• WORK ORDER
Write down each of the records again, exactly and in full.

• SOURCE MATERIAL
★ ★ ★ ★
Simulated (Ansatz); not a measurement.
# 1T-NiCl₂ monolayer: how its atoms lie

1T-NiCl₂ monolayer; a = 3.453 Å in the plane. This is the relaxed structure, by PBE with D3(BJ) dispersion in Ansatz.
★ ★ ★ ★

• YOUR SOLUTION
Simulated (Ansatz); not a measurement.
# 1T-NiCl₂ monolayer: how its atoms lie

1T-NiCl₂ monolayer; a = 3.453 Å in the plane. This is the relaxed structure, by PBE with D3(BJ) dispersion in Ansatz.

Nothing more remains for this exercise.